* **Work request**:
Starting at the line that holds "0.5 | 0.2 | 0.2 |" and stopping at the line that holds "10.9 | 0.7 | 0.2 | 0.2 |", restate the records below word for word, with both of those lines included.

##### Data excerpts #####

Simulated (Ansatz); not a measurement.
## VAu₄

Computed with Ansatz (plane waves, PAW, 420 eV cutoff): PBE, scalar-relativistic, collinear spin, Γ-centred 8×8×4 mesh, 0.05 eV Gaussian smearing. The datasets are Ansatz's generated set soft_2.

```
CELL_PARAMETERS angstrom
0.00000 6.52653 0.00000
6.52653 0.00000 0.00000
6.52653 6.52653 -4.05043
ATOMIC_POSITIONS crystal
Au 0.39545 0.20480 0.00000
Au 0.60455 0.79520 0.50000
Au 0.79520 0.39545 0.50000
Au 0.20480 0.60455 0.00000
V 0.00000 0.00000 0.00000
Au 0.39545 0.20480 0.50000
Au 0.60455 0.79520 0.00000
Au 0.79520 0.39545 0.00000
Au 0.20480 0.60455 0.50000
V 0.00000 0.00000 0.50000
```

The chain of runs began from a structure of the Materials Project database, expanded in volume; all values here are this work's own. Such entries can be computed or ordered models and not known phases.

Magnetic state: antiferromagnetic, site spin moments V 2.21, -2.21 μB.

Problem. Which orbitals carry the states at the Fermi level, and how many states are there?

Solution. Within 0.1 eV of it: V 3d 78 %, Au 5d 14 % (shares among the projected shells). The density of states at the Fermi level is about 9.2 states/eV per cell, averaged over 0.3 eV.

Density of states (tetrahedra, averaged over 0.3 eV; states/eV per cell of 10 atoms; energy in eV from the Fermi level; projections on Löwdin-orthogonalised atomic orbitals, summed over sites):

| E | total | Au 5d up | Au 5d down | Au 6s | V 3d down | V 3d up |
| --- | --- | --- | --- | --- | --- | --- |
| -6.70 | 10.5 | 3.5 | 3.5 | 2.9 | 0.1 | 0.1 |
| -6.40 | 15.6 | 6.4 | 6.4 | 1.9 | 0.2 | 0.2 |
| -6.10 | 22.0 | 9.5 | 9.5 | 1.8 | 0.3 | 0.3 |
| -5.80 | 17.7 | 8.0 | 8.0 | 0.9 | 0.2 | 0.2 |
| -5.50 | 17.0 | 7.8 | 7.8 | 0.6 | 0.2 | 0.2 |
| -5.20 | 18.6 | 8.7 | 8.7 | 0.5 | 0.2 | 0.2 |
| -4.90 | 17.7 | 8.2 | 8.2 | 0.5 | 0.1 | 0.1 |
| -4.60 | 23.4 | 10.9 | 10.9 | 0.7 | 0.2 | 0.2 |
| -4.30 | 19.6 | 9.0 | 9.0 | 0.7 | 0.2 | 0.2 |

#####

* **Task result**:
| -5.20 | 18.6 | 8.7 | 8.7 | 0.5 | 0.2 | 0.2 |
| -4.90 | 17.7 | 8.2 | 8.2 | 0.5 | 0.1 | 0.1 |
| -4.60 | 23.4 | 10.9 | 10.9 | 0.7 | 0.2 | 0.2 |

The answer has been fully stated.